EXERCISE: Give back the full listing, exactly as it is.

EXTRACTED INFORMATION:
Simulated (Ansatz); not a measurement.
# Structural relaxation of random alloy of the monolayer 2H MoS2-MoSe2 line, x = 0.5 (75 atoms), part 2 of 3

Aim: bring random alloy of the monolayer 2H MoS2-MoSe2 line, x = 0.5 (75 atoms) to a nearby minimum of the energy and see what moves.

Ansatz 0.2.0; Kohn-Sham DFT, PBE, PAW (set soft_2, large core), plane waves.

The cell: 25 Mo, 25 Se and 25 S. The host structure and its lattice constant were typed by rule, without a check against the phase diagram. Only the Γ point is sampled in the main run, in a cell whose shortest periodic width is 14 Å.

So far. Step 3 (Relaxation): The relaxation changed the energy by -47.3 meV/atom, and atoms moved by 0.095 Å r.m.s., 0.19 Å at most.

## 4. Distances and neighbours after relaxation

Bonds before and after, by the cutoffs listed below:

TASK RESPONSE:
Simulated (Ansatz); not a measurement.
# Structural relaxation of random alloy of the monolayer 2H MoS2-MoSe2 line, x = 0.5 (75 atoms), part 2 of 3

Aim: bring random alloy of the monolayer 2H MoS2-MoSe2 line, x = 0.5 (75 atoms) to a nearby minimum of the energy and see what moves.

Ansatz 0.2.0; Kohn-Sham DFT, PBE, PAW (set soft_2, large core), plane waves.

The cell: 25 Mo, 25 Se and 25 S. The host structure and its lattice constant were typed by rule, without a check against the phase diagram. Only the Γ point is sampled in the main run, in a cell whose shortest periodic width is 14 Å.

So far. Step 3 (Relaxation): The relaxation changed the energy by -47.3 meV/atom, and atoms moved by 0.095 Å r.m.s., 0.19 Å at most.

## 4. Distances and neighbours after relaxation

Bonds before and after, by the cutoffs listed below:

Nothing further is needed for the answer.